[Material shown Boundary: Start]

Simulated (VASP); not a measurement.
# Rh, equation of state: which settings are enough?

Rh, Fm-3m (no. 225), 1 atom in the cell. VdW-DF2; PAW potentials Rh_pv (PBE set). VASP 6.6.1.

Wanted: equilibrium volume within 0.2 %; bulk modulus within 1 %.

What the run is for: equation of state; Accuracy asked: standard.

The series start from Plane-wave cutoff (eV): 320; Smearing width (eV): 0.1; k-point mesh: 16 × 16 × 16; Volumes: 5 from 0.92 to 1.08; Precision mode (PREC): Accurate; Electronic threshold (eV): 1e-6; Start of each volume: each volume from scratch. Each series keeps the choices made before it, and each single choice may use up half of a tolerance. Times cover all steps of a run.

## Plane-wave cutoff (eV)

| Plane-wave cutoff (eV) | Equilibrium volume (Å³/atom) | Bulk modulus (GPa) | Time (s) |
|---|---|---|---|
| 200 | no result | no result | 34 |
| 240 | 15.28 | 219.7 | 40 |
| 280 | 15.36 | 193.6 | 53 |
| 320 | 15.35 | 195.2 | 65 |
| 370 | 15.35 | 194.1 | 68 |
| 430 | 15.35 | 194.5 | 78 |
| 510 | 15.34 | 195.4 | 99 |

[Material shown Boundary: End]

> Exercise
Transcribe the material above. Change nothing in it.

> Response
Simulated (VASP); not a measurement.
# Rh, equation of state: which settings are enough?

Rh, Fm-3m (no. 225), 1 atom in the cell. VdW-DF2; PAW potentials Rh_pv (PBE set). VASP 6.6.1.

Wanted: equilibrium volume within 0.2 %; bulk modulus within 1 %.

What the run is for: equation of state; Accuracy asked: standard.

The series start from Plane-wave cutoff (eV): 320; Smearing width (eV): 0.1; k-point mesh: 16 × 16 × 16; Volumes: 5 from 0.92 to 1.08; Precision mode (PREC): Accurate; Electronic threshold (eV): 1e-6; Start of each volume: each volume from scratch. Each series keeps the choices made before it, and each single choice may use up half of a tolerance. Times cover all steps of a run.

## Plane-wave cutoff (eV)

| Plane-wave cutoff (eV) | Equilibrium volume (Å³/atom) | Bulk modulus (GPa) | Time (s) |
|---|---|---|---|
| 200 | no result | no result | 34 |
| 240 | 15.28 | 219.7 | 40 |
| 280 | 15.36 | 193.6 | 53 |
| 320 | 15.35 | 195.2 | 65 |
| 370 | 15.35 | 194.1 | 68 |
| 430 | 15.35 | 194.5 | 78 |
| 510 | 15.34 | 195.4 | 99 |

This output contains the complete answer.